★ ★ ★ ★ ★ ★ ★

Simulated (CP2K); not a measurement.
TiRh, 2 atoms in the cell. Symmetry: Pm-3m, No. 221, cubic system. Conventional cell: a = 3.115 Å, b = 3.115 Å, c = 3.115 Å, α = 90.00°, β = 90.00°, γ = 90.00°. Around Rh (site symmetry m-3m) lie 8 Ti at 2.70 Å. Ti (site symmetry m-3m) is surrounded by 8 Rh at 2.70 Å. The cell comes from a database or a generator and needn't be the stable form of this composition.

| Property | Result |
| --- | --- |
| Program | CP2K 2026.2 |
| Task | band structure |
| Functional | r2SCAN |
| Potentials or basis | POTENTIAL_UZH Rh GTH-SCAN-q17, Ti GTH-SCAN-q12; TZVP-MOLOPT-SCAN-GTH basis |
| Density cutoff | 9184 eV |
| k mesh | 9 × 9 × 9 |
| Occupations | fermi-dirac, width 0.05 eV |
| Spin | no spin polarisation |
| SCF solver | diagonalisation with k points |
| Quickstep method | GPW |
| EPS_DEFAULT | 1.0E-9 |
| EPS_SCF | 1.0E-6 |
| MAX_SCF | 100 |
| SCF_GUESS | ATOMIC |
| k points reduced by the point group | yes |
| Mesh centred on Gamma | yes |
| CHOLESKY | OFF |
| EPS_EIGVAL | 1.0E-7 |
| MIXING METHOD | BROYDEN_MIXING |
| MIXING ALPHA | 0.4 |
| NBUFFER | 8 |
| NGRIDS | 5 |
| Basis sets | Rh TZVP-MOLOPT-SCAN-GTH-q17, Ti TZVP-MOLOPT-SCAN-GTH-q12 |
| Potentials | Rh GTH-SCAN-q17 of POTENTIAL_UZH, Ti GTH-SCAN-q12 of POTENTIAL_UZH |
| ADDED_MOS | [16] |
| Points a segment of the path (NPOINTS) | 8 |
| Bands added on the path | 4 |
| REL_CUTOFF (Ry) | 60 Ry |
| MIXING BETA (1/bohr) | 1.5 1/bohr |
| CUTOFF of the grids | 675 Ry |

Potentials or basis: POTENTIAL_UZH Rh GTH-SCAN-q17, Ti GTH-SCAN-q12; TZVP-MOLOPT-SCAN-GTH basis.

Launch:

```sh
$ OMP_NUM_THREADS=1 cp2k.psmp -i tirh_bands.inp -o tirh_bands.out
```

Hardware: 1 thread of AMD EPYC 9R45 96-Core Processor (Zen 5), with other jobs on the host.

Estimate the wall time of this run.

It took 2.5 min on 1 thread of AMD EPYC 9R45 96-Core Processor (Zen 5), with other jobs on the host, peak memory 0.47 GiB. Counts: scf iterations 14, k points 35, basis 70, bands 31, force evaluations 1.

★ ★ ★ ★ ★ ★ ★

* **Exercise**: Lines from the top of the entries above to the line that contains "grids | 675 Ry |" should be set down exactly, please, with both ends kept and nothing added.

* **Reply**:
Simulated (CP2K); not a measurement.
TiRh, 2 atoms in the cell. Symmetry: Pm-3m, No. 221, cubic system. Conventional cell: a = 3.115 Å, b = 3.115 Å, c = 3.115 Å, α = 90.00°, β = 90.00°, γ = 90.00°. Around Rh (site symmetry m-3m) lie 8 Ti at 2.70 Å. Ti (site symmetry m-3m) is surrounded by 8 Rh at 2.70 Å. The cell comes from a database or a generator and needn't be the stable form of this composition.

| Property | Result |
| --- | --- |
| Program | CP2K 2026.2 |
| Task | band structure |
| Functional | r2SCAN |
| Potentials or basis | POTENTIAL_UZH Rh GTH-SCAN-q17, Ti GTH-SCAN-q12; TZVP-MOLOPT-SCAN-GTH basis |
| Density cutoff | 9184 eV |
| k mesh | 9 × 9 × 9 |
| Occupations | fermi-dirac, width 0.05 eV |
| Spin | no spin polarisation |
| SCF solver | diagonalisation with k points |
| Quickstep method | GPW |
| EPS_DEFAULT | 1.0E-9 |
| EPS_SCF | 1.0E-6 |
| MAX_SCF | 100 |
| SCF_GUESS | ATOMIC |
| k points reduced by the point group | yes |
| Mesh centred on Gamma | yes |
| CHOLESKY | OFF |
| EPS_EIGVAL | 1.0E-7 |
| MIXING METHOD | BROYDEN_MIXING |
| MIXING ALPHA | 0.4 |
| NBUFFER | 8 |
| NGRIDS | 5 |
| Basis sets | Rh TZVP-MOLOPT-SCAN-GTH-q17, Ti TZVP-MOLOPT-SCAN-GTH-q12 |
| Potentials | Rh GTH-SCAN-q17 of POTENTIAL_UZH, Ti GTH-SCAN-q12 of POTENTIAL_UZH |
| ADDED_MOS | [16] |
| Points a segment of the path (NPOINTS) | 8 |
| Bands added on the path | 4 |
| REL_CUTOFF (Ry) | 60 Ry |
| MIXING BETA (1/bohr) | 1.5 1/bohr |
| CUTOFF of the grids | 675 Ry |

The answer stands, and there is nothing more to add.